- _PROVIDED RECORDS_:
*** Block opens ***

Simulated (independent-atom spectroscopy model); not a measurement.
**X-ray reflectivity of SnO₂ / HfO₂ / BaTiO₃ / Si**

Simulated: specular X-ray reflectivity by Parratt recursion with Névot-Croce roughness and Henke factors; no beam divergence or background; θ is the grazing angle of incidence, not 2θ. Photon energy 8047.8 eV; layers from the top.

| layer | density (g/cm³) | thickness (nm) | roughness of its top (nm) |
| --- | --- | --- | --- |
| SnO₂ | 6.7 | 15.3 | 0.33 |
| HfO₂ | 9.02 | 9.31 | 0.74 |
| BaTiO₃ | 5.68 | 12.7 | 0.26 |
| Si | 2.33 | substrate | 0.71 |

*** Block closes ***

- _ACTIVITY_: Your task is to retype the data exactly, with no line missing.

- _RESPONSE AREA_:
Simulated (independent-atom spectroscopy model); not a measurement.
**X-ray reflectivity of SnO₂ / HfO₂ / BaTiO₃ / Si**

Simulated: specular X-ray reflectivity by Parratt recursion with Névot-Croce roughness and Henke factors; no beam divergence or background; θ is the grazing angle of incidence, not 2θ. Photon energy 8047.8 eV; layers from the top.

| layer | density (g/cm³) | thickness (nm) | roughness of its top (nm) |
| --- | --- | --- | --- |
| SnO₂ | 6.7 | 15.3 | 0.33 |
| HfO₂ | 9.02 | 9.31 | 0.74 |
| BaTiO₃ | 5.68 | 12.7 | 0.26 |
| Si | 2.33 | substrate | 0.71 |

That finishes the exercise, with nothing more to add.